> [MATERIAL SHOWN]
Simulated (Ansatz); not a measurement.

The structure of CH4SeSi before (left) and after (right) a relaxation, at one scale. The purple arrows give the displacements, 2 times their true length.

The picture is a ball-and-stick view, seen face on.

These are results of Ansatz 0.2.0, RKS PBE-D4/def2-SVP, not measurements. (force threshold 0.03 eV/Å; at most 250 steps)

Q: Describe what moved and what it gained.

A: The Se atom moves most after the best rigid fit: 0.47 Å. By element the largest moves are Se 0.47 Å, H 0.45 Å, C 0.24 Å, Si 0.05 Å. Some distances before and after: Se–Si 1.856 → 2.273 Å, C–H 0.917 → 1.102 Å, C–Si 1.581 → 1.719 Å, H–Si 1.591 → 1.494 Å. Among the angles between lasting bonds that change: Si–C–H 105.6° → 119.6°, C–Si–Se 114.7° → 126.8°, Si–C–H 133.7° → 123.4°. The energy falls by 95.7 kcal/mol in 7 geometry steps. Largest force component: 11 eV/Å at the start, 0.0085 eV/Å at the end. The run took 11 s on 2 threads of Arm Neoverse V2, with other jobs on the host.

> [ASSIGNMENT]
Copy each line above exactly as it stands.

> [TASK RESULT]
Simulated (Ansatz); not a measurement.

The structure of CH4SeSi before (left) and after (right) a relaxation, at one scale. The purple arrows give the displacements, 2 times their true length.

The picture is a ball-and-stick view, seen face on.

These are results of Ansatz 0.2.0, RKS PBE-D4/def2-SVP, not measurements. (force threshold 0.03 eV/Å; at most 250 steps)

Q: Describe what moved and what it gained.

A: The Se atom moves most after the best rigid fit: 0.47 Å. By element the largest moves are Se 0.47 Å, H 0.45 Å, C 0.24 Å, Si 0.05 Å. Some distances before and after: Se–Si 1.856 → 2.273 Å, C–H 0.917 → 1.102 Å, C–Si 1.581 → 1.719 Å, H–Si 1.591 → 1.494 Å. Among the angles between lasting bonds that change: Si–C–H 105.6° → 119.6°, C–Si–Se 114.7° → 126.8°, Si–C–H 133.7° → 123.4°. The energy falls by 95.7 kcal/mol in 7 geometry steps. Largest force component: 11 eV/Å at the start, 0.0085 eV/Å at the end. The run took 11 s on 2 threads of Arm Neoverse V2, with other jobs on the host.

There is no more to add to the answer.